* EXTRACTED RECORDS:
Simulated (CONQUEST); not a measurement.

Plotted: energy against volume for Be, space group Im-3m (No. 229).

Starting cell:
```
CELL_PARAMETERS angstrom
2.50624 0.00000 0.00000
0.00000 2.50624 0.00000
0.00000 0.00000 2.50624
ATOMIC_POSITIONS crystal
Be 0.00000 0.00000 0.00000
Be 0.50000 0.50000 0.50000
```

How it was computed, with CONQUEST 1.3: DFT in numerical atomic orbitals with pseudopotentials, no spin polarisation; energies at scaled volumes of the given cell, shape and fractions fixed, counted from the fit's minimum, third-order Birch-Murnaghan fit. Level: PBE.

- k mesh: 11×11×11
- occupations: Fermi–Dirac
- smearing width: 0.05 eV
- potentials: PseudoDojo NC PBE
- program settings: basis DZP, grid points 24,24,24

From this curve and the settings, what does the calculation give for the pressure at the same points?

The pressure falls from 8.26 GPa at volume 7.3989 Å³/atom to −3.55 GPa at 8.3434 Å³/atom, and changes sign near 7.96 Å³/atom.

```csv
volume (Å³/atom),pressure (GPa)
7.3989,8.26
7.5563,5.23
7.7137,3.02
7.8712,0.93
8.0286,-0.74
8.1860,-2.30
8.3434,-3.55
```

* ASSIGNMENT: Each entry is to be retyped precisely as it stands.

* ANSWER AREA:
Simulated (CONQUEST); not a measurement.

Plotted: energy against volume for Be, space group Im-3m (No. 229).

Starting cell:
```
CELL_PARAMETERS angstrom
2.50624 0.00000 0.00000
0.00000 2.50624 0.00000
0.00000 0.00000 2.50624
ATOMIC_POSITIONS crystal
Be 0.00000 0.00000 0.00000
Be 0.50000 0.50000 0.50000
```

How it was computed, with CONQUEST 1.3: DFT in numerical atomic orbitals with pseudopotentials, no spin polarisation; energies at scaled volumes of the given cell, shape and fractions fixed, counted from the fit's minimum, third-order Birch-Murnaghan fit. Level: PBE.

- k mesh: 11×11×11
- occupations: Fermi–Dirac
- smearing width: 0.05 eV
- potentials: PseudoDojo NC PBE
- program settings: basis DZP, grid points 24,24,24

From this curve and the settings, what does the calculation give for the pressure at the same points?

The pressure falls from 8.26 GPa at volume 7.3989 Å³/atom to −3.55 GPa at 8.3434 Å³/atom, and changes sign near 7.96 Å³/atom.

```csv
volume (Å³/atom),pressure (GPa)
7.3989,8.26
7.5563,5.23
7.7137,3.02
7.8712,0.93
8.0286,-0.74
8.1860,-2.30
8.3434,-3.55
```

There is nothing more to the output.